> Work task
The lines from the top of the data down to the line with "Differences are taken" should be repeated exactly, both ends included.

> Data supplied
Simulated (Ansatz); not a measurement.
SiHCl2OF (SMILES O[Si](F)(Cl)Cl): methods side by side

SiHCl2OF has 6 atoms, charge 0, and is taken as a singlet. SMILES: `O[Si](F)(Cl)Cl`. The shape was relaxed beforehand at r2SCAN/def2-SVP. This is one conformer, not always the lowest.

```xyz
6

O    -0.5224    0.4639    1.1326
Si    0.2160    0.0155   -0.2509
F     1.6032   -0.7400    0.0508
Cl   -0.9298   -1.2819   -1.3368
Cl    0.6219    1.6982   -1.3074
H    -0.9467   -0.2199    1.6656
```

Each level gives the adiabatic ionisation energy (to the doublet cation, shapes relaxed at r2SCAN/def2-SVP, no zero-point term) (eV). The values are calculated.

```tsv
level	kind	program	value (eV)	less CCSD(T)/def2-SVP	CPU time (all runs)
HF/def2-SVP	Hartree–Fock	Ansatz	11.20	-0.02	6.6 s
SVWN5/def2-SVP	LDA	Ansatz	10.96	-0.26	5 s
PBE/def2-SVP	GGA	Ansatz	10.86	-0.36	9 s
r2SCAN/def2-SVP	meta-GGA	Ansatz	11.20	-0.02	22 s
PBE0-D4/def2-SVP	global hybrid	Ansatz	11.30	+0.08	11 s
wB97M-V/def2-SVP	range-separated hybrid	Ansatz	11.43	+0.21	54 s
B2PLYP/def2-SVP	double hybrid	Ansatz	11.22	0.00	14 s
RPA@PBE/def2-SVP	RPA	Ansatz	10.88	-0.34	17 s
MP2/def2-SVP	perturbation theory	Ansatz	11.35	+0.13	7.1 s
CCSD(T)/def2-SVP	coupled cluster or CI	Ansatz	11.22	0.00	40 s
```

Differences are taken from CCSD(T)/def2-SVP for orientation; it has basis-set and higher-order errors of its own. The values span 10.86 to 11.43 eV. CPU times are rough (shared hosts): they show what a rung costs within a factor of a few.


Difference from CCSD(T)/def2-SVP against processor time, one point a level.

> Answer space
Simulated (Ansatz); not a measurement.
SiHCl2OF (SMILES O[Si](F)(Cl)Cl): methods side by side

SiHCl2OF has 6 atoms, charge 0, and is taken as a singlet. SMILES: `O[Si](F)(Cl)Cl`. The shape was relaxed beforehand at r2SCAN/def2-SVP. This is one conformer, not always the lowest.

```xyz
6

O    -0.5224    0.4639    1.1326
Si    0.2160    0.0155   -0.2509
F     1.6032   -0.7400    0.0508
Cl   -0.9298   -1.2819   -1.3368
Cl    0.6219    1.6982   -1.3074
H    -0.9467   -0.2199    1.6656
```

Each level gives the adiabatic ionisation energy (to the doublet cation, shapes relaxed at r2SCAN/def2-SVP, no zero-point term) (eV). The values are calculated.

```tsv
level	kind	program	value (eV)	less CCSD(T)/def2-SVP	CPU time (all runs)
HF/def2-SVP	Hartree–Fock	Ansatz	11.20	-0.02	6.6 s
SVWN5/def2-SVP	LDA	Ansatz	10.96	-0.26	5 s
PBE/def2-SVP	GGA	Ansatz	10.86	-0.36	9 s
r2SCAN/def2-SVP	meta-GGA	Ansatz	11.20	-0.02	22 s
PBE0-D4/def2-SVP	global hybrid	Ansatz	11.30	+0.08	11 s
wB97M-V/def2-SVP	range-separated hybrid	Ansatz	11.43	+0.21	54 s
B2PLYP/def2-SVP	double hybrid	Ansatz	11.22	0.00	14 s
RPA@PBE/def2-SVP	RPA	Ansatz	10.88	-0.34	17 s
MP2/def2-SVP	perturbation theory	Ansatz	11.35	+0.13	7.1 s
CCSD(T)/def2-SVP	coupled cluster or CI	Ansatz	11.22	0.00	40 s
```

Differences are taken from CCSD(T)/def2-SVP for orientation; it has basis-set and higher-order errors of its own. The values span 10.86 to 11.43 eV. CPU times are rough (shared hosts): they show what a rung costs within a factor of a few.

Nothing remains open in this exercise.